_Brief_
From the line containing "A dash marks" down to the line containing "Gaps are read on the mesh." in the records below, reproduce every line exactly, ends included, and omit all others.

▬▬▬

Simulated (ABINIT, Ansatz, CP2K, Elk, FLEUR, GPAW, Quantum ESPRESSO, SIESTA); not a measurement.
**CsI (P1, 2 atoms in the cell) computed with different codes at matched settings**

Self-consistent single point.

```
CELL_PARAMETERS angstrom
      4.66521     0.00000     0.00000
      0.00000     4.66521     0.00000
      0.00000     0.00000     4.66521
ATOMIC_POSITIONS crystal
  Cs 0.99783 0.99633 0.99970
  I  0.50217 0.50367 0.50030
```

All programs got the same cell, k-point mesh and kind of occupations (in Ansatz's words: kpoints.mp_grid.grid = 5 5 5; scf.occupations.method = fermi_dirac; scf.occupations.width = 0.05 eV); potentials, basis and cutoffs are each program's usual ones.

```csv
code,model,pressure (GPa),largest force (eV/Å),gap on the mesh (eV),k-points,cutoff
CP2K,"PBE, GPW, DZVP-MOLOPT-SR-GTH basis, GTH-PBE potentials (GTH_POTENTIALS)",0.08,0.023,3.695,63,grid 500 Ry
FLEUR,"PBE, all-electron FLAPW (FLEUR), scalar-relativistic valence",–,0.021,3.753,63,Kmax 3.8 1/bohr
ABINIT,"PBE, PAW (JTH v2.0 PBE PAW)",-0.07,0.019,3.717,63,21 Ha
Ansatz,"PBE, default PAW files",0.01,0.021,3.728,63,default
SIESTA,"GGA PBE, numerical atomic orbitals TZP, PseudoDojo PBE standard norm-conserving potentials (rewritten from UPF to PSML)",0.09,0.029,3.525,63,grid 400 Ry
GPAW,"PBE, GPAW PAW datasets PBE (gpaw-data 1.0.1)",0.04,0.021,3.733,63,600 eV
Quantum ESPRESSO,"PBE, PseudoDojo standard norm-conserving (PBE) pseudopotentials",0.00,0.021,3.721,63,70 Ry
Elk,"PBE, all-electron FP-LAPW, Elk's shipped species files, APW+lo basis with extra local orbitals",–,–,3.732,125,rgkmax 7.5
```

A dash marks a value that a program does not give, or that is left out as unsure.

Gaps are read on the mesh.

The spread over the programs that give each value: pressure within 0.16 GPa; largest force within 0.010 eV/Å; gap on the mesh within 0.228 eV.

▬▬▬

_Answer area_
A dash marks a value that a program does not give, or that is left out as unsure.

Gaps are read on the mesh.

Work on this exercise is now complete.